== Brief ==
Retype every record exactly as it appears.

::::::::

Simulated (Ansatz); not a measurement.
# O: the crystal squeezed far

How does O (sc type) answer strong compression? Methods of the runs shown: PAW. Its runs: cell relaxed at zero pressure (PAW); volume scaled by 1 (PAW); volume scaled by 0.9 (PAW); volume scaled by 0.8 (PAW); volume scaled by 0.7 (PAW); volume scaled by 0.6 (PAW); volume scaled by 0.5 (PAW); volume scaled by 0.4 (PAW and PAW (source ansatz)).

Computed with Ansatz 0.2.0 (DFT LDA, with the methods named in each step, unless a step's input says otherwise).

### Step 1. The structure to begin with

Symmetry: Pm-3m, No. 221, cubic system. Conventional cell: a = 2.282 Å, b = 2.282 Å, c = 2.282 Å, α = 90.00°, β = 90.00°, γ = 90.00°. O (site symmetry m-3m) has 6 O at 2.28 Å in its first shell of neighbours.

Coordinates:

::::::::

== Your response ==
Simulated (Ansatz); not a measurement.
# O: the crystal squeezed far

How does O (sc type) answer strong compression? Methods of the runs shown: PAW. Its runs: cell relaxed at zero pressure (PAW); volume scaled by 1 (PAW); volume scaled by 0.9 (PAW); volume scaled by 0.8 (PAW); volume scaled by 0.7 (PAW); volume scaled by 0.6 (PAW); volume scaled by 0.5 (PAW); volume scaled by 0.4 (PAW and PAW (source ansatz)).

Computed with Ansatz 0.2.0 (DFT LDA, with the methods named in each step, unless a step's input says otherwise).

### Step 1. The structure to begin with

Symmetry: Pm-3m, No. 221, cubic system. Conventional cell: a = 2.282 Å, b = 2.282 Å, c = 2.282 Å, α = 90.00°, β = 90.00°, γ = 90.00°. O (site symmetry m-3m) has 6 O at 2.28 Å in its first shell of neighbours.

Coordinates:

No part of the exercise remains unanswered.